### TASK ITEM
Only those lines running from the start of the listing below through the line that holds "Ansatz 0.2.0 |" are to be written out, exactly and in full.

### EXTRACTED ENTRIES
********************

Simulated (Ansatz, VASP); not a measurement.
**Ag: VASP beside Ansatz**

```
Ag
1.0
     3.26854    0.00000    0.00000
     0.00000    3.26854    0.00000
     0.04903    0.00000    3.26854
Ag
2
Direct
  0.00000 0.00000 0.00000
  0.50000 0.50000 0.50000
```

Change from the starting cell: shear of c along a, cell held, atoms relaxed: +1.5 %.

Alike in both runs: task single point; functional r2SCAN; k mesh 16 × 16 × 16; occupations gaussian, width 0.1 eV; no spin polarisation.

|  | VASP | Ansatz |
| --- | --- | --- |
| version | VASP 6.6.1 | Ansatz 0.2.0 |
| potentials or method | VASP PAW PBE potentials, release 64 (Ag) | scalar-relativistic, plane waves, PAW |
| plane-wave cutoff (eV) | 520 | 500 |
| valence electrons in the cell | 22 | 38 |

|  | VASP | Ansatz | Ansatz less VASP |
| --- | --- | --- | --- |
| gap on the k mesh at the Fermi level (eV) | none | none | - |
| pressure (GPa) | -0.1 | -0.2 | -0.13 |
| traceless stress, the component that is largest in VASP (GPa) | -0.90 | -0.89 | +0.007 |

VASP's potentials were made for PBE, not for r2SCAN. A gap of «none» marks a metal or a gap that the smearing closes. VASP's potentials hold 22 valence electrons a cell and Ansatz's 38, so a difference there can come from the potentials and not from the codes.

********************

### EXERCISE ANSWER
Simulated (Ansatz, VASP); not a measurement.
**Ag: VASP beside Ansatz**

```
Ag
1.0
     3.26854    0.00000    0.00000
     0.00000    3.26854    0.00000
     0.04903    0.00000    3.26854
Ag
2
Direct
  0.00000 0.00000 0.00000
  0.50000 0.50000 0.50000
```

Change from the starting cell: shear of c along a, cell held, atoms relaxed: +1.5 %.

Alike in both runs: task single point; functional r2SCAN; k mesh 16 × 16 × 16; occupations gaussian, width 0.1 eV; no spin polarisation.

|  | VASP | Ansatz |
| --- | --- | --- |
| version | VASP 6.6.1 | Ansatz 0.2.0 |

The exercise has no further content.